> **Work task**:
The records should be restated exactly from their first line through the line with "Theory: DFT, PBE, PAW" in it.

> **Dataset records**:
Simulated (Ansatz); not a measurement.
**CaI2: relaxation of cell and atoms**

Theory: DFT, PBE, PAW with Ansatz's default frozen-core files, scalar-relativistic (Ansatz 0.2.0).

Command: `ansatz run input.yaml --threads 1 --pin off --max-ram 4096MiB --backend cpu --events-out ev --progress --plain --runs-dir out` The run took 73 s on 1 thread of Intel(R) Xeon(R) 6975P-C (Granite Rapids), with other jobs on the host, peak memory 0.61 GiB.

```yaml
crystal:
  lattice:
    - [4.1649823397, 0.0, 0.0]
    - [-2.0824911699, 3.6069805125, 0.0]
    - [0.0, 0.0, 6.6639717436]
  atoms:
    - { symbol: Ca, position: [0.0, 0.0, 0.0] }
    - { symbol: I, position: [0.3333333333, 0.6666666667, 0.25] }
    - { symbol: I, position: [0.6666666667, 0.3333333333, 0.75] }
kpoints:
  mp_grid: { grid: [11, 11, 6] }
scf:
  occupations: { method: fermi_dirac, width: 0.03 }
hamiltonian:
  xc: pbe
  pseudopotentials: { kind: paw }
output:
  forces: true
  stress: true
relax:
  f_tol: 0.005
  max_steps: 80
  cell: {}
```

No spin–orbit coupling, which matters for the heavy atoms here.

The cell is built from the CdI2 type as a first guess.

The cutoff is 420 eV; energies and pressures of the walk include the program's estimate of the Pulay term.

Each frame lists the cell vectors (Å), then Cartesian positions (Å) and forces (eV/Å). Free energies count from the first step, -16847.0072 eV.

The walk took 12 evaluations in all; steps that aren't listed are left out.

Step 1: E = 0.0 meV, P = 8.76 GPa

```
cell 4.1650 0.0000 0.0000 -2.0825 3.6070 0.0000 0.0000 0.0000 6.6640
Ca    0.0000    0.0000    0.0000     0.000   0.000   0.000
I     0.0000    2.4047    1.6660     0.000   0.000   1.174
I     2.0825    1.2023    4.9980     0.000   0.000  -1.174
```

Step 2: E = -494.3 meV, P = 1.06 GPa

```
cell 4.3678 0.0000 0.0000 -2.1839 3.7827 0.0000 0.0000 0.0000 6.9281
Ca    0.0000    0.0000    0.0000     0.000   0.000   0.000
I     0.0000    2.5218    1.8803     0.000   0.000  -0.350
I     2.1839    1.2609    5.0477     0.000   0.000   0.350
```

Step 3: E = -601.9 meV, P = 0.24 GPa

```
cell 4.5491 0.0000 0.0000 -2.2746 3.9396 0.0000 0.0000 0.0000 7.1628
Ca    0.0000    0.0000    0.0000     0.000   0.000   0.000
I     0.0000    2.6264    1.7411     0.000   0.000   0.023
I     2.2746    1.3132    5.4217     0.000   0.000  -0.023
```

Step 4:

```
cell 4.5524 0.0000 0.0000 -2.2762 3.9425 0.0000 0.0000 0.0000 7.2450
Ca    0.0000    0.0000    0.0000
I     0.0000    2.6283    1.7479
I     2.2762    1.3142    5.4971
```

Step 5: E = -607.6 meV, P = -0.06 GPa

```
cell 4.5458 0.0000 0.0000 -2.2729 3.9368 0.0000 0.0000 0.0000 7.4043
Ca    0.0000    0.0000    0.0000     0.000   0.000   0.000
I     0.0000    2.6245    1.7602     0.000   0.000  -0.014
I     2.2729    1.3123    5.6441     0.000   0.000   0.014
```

> **Answer box**:
Simulated (Ansatz); not a measurement.
**CaI2: relaxation of cell and atoms**

Theory: DFT, PBE, PAW with Ansatz's default frozen-core files, scalar-relativistic (Ansatz 0.2.0).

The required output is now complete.